+++ EXERCISE DATA +++

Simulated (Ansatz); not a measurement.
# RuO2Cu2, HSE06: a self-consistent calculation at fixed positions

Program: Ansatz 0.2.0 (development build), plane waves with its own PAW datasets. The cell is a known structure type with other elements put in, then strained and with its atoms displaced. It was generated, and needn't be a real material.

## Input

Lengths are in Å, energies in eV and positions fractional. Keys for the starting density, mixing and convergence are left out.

+++

BRIEF | Once you have read the listing, retype it in full, word for word.

EXERCISE SOLUTION |
Simulated (Ansatz); not a measurement.
# RuO2Cu2, HSE06: a self-consistent calculation at fixed positions

Program: Ansatz 0.2.0 (development build), plane waves with its own PAW datasets. The cell is a known structure type with other elements put in, then strained and with its atoms displaced. It was generated, and needn't be a real material.

## Input

Lengths are in Å, energies in eV and positions fractional. Keys for the starting density, mixing and convergence are left out.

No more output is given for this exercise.